* Brief
Please print the data shown below without any alteration.

* Information shown
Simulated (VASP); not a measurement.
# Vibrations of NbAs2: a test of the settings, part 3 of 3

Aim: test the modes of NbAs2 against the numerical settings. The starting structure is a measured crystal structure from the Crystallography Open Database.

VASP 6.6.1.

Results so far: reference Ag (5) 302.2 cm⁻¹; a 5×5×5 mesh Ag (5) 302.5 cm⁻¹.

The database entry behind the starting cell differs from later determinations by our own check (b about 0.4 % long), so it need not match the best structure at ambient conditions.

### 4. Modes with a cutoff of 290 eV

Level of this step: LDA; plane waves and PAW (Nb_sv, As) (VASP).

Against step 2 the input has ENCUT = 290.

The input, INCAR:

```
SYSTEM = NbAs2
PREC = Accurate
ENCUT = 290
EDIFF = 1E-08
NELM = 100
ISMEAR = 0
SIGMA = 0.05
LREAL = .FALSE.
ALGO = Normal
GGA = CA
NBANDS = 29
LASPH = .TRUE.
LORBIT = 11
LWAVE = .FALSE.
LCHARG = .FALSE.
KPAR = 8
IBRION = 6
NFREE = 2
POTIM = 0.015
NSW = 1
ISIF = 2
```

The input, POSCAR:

* Your response
Simulated (VASP); not a measurement.
# Vibrations of NbAs2: a test of the settings, part 3 of 3

Aim: test the modes of NbAs2 against the numerical settings. The starting structure is a measured crystal structure from the Crystallography Open Database.

VASP 6.6.1.

Results so far: reference Ag (5) 302.2 cm⁻¹; a 5×5×5 mesh Ag (5) 302.5 cm⁻¹.

The database entry behind the starting cell differs from later determinations by our own check (b about 0.4 % long), so it need not match the best structure at ambient conditions.

### 4. Modes with a cutoff of 290 eV

Level of this step: LDA; plane waves and PAW (Nb_sv, As) (VASP).

Against step 2 the input has ENCUT = 290.

The input, INCAR:

```
SYSTEM = NbAs2
PREC = Accurate
ENCUT = 290
EDIFF = 1E-08
NELM = 100
ISMEAR = 0
SIGMA = 0.05
LREAL = .FALSE.
ALGO = Normal
GGA = CA
NBANDS = 29
LASPH = .TRUE.
LORBIT = 11
LWAVE = .FALSE.
LCHARG = .FALSE.
KPAR = 8
IBRION = 6
NFREE = 2
POTIM = 0.015
NSW = 1
ISIF = 2
```

The input, POSCAR:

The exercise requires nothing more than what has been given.